▶ _DATA SUPPLIED_:
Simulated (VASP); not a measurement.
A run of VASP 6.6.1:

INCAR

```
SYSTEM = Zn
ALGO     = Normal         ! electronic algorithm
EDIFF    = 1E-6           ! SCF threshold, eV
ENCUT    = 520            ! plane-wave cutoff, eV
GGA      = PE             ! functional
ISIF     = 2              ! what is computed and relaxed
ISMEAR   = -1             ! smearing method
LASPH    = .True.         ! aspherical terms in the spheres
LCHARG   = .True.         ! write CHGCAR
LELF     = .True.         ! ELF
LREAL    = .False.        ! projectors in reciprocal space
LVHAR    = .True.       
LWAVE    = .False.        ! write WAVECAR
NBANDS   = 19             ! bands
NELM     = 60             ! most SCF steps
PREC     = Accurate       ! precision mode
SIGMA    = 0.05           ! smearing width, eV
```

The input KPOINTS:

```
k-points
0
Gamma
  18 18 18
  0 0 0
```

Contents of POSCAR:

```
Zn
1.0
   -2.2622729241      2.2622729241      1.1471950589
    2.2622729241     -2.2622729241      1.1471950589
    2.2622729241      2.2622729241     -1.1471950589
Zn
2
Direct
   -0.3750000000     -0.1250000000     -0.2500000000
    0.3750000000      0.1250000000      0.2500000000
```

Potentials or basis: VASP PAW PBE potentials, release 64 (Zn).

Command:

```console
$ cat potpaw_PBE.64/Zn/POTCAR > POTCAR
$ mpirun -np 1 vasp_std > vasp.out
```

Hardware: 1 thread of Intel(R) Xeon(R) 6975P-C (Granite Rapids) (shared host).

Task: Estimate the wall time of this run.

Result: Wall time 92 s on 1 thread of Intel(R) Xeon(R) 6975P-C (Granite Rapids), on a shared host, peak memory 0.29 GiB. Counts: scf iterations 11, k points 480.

▶ _TASK ITEM_: The first line of the entries, the line with "Task: Estimate the wall time of this run.", and every line between them should be retyped exactly, and nothing else.

▶ _TASK RESULT_:
Simulated (VASP); not a measurement.
A run of VASP 6.6.1:

INCAR

```
SYSTEM = Zn
ALGO     = Normal         ! electronic algorithm
EDIFF    = 1E-6           ! SCF threshold, eV
ENCUT    = 520            ! plane-wave cutoff, eV
GGA      = PE             ! functional
ISIF     = 2              ! what is computed and relaxed
ISMEAR   = -1             ! smearing method
LASPH    = .True.         ! aspherical terms in the spheres
LCHARG   = .True.         ! write CHGCAR
LELF     = .True.         ! ELF
LREAL    = .False.        ! projectors in reciprocal space
LVHAR    = .True.       
LWAVE    = .False.        ! write WAVECAR
NBANDS   = 19             ! bands
NELM     = 60             ! most SCF steps
PREC     = Accurate       ! precision mode
SIGMA    = 0.05           ! smearing width, eV
```

The input KPOINTS:

```
k-points
0
Gamma
  18 18 18
  0 0 0
```

Contents of POSCAR:

```
Zn
1.0
   -2.2622729241      2.2622729241      1.1471950589
    2.2622729241     -2.2622729241      1.1471950589
    2.2622729241      2.2622729241     -1.1471950589
Zn
2
Direct
   -0.3750000000     -0.1250000000     -0.2500000000
    0.3750000000      0.1250000000      0.2500000000
```

Potentials or basis: VASP PAW PBE potentials, release 64 (Zn).

Command:

```console
$ cat potpaw_PBE.64/Zn/POTCAR > POTCAR
$ mpirun -np 1 vasp_std > vasp.out
```

Hardware: 1 thread of Intel(R) Xeon(R) 6975P-C (Granite Rapids) (shared host).

Task: Estimate the wall time of this run.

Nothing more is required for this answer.